> _Requirement_:
The answer consists solely of the data below, reproduced exactly.

> _Material provided_:
######
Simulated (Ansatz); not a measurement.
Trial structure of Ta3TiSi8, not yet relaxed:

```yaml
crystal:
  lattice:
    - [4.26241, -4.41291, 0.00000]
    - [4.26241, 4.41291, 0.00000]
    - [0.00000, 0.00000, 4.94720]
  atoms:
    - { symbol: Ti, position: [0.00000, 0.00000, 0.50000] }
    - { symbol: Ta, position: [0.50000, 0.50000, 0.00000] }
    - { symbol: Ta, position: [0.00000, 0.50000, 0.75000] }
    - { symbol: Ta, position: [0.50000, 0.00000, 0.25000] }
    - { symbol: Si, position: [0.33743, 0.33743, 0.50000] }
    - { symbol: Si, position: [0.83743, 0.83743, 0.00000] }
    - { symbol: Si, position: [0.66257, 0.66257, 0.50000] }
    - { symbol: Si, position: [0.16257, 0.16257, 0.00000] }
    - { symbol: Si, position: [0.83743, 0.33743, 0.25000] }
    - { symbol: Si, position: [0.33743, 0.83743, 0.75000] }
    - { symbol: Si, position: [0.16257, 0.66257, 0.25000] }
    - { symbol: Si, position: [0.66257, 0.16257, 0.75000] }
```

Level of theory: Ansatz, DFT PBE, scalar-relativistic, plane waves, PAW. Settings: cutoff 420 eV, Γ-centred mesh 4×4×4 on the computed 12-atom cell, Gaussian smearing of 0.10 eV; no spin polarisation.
######

> _Exercise solution_:
Simulated (Ansatz); not a measurement.
Trial structure of Ta3TiSi8, not yet relaxed:

```yaml
crystal:
  lattice:
    - [4.26241, -4.41291, 0.00000]
    - [4.26241, 4.41291, 0.00000]
    - [0.00000, 0.00000, 4.94720]
  atoms:
    - { symbol: Ti, position: [0.00000, 0.00000, 0.50000] }
    - { symbol: Ta, position: [0.50000, 0.50000, 0.00000] }
    - { symbol: Ta, position: [0.00000, 0.50000, 0.75000] }
    - { symbol: Ta, position: [0.50000, 0.00000, 0.25000] }
    - { symbol: Si, position: [0.33743, 0.33743, 0.50000] }
    - { symbol: Si, position: [0.83743, 0.83743, 0.00000] }
    - { symbol: Si, position: [0.66257, 0.66257, 0.50000] }
    - { symbol: Si, position: [0.16257, 0.16257, 0.00000] }
    - { symbol: Si, position: [0.83743, 0.33743, 0.25000] }
    - { symbol: Si, position: [0.33743, 0.83743, 0.75000] }
    - { symbol: Si, position: [0.16257, 0.66257, 0.25000] }
    - { symbol: Si, position: [0.66257, 0.16257, 0.75000] }
```

Level of theory: Ansatz, DFT PBE, scalar-relativistic, plane waves, PAW. Settings: cutoff 420 eV, Γ-centred mesh 4×4×4 on the computed 12-atom cell, Gaussian smearing of 0.10 eV; no spin polarisation.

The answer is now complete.